(Dataset records)
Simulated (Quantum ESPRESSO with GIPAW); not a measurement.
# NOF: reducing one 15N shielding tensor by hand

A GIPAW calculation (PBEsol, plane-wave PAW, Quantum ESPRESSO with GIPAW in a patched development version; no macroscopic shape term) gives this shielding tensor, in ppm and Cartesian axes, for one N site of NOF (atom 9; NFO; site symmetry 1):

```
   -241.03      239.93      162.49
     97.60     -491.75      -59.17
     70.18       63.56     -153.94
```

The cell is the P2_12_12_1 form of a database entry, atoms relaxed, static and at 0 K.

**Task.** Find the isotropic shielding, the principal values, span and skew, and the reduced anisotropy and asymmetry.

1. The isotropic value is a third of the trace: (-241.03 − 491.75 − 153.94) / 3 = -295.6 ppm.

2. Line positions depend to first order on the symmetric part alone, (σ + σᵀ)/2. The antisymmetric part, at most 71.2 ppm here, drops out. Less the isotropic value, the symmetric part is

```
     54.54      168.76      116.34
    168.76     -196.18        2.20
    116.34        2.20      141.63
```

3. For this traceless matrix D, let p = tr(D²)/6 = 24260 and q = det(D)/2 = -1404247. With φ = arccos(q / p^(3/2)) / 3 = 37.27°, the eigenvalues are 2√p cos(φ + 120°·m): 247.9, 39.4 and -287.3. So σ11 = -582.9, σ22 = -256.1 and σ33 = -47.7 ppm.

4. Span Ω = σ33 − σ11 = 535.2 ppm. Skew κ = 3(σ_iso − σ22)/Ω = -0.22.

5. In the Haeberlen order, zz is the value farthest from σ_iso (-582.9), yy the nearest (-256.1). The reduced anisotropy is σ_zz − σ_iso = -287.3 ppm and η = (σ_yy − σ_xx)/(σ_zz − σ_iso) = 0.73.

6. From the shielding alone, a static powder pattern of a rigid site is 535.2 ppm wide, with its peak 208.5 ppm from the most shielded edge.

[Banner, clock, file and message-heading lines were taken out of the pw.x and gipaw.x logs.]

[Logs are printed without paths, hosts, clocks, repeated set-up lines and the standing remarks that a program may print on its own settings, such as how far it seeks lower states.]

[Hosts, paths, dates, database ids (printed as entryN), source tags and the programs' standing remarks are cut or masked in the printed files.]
(End Dataset records)

Action item:
Your task is to quote, without any alteration, the lines running from the top of the records to the line that holds "The cell is", both included.

Exercise output:
Simulated (Quantum ESPRESSO with GIPAW); not a measurement.
# NOF: reducing one 15N shielding tensor by hand

A GIPAW calculation (PBEsol, plane-wave PAW, Quantum ESPRESSO with GIPAW in a patched development version; no macroscopic shape term) gives this shielding tensor, in ppm and Cartesian axes, for one N site of NOF (atom 9; NFO; site symmetry 1):

```
   -241.03      239.93      162.49
     97.60     -491.75      -59.17
     70.18       63.56     -153.94
```

The cell is the P2_12_12_1 form of a database entry, atoms relaxed, static and at 0 K.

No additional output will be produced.